Assigned task:
Starting with the opening line of the material, restate every line word for word, and end on the line containing "- one computed".

---------- Listed entries

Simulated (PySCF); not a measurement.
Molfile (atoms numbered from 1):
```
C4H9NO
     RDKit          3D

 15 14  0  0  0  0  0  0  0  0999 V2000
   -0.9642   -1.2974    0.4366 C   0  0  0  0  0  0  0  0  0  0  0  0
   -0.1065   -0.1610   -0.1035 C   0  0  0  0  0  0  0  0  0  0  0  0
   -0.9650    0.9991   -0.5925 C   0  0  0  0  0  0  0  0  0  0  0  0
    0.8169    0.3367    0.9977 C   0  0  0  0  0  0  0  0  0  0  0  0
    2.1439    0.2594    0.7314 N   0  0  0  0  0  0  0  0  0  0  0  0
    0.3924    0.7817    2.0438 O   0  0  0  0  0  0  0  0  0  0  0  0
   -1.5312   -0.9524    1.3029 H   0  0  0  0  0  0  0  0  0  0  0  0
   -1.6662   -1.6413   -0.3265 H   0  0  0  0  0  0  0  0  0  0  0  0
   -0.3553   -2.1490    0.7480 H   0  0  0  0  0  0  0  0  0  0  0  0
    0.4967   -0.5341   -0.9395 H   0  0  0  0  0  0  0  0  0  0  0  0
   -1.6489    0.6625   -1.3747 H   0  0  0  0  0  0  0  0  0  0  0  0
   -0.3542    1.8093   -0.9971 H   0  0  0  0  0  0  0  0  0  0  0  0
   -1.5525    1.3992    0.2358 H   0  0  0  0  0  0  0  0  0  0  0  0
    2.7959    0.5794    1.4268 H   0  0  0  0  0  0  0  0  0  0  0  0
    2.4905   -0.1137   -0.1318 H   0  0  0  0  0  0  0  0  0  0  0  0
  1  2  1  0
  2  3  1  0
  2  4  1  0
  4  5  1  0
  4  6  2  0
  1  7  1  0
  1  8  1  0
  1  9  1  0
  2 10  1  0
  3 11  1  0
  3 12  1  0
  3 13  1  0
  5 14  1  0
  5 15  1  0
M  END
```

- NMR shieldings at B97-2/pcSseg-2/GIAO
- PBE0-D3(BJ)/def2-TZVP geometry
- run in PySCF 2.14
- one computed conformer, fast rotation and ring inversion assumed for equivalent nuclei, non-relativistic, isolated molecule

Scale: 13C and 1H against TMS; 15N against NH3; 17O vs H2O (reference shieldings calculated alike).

--------------------

Answer box:
Simulated (PySCF); not a measurement.
Molfile (atoms numbered from 1):
```
C4H9NO
     RDKit          3D

 15 14  0  0  0  0  0  0  0  0999 V2000
   -0.9642   -1.2974    0.4366 C   0  0  0  0  0  0  0  0  0  0  0  0
   -0.1065   -0.1610   -0.1035 C   0  0  0  0  0  0  0  0  0  0  0  0
   -0.9650    0.9991   -0.5925 C   0  0  0  0  0  0  0  0  0  0  0  0
    0.8169    0.3367    0.9977 C   0  0  0  0  0  0  0  0  0  0  0  0
    2.1439    0.2594    0.7314 N   0  0  0  0  0  0  0  0  0  0  0  0
    0.3924    0.7817    2.0438 O   0  0  0  0  0  0  0  0  0  0  0  0
   -1.5312   -0.9524    1.3029 H   0  0  0  0  0  0  0  0  0  0  0  0
   -1.6662   -1.6413   -0.3265 H   0  0  0  0  0  0  0  0  0  0  0  0
   -0.3553   -2.1490    0.7480 H   0  0  0  0  0  0  0  0  0  0  0  0
    0.4967   -0.5341   -0.9395 H   0  0  0  0  0  0  0  0  0  0  0  0
   -1.6489    0.6625   -1.3747 H   0  0  0  0  0  0  0  0  0  0  0  0
   -0.3542    1.8093   -0.9971 H   0  0  0  0  0  0  0  0  0  0  0  0
   -1.5525    1.3992    0.2358 H   0  0  0  0  0  0  0  0  0  0  0  0
    2.7959    0.5794    1.4268 H   0  0  0  0  0  0  0  0  0  0  0  0
    2.4905   -0.1137   -0.1318 H   0  0  0  0  0  0  0  0  0  0  0  0
  1  2  1  0
  2  3  1  0
  2  4  1  0
  4  5  1  0
  4  6  2  0
  1  7  1  0
  1  8  1  0
  1  9  1  0
  2 10  1  0
  3 11  1  0
  3 12  1  0
  3 13  1  0
  5 14  1  0
  5 15  1  0
M  END
```

- NMR shieldings at B97-2/pcSseg-2/GIAO
- PBE0-D3(BJ)/def2-TZVP geometry
- run in PySCF 2.14
- one computed conformer, fast rotation and ring inversion assumed for equivalent nuclei, non-relativistic, isolated molecule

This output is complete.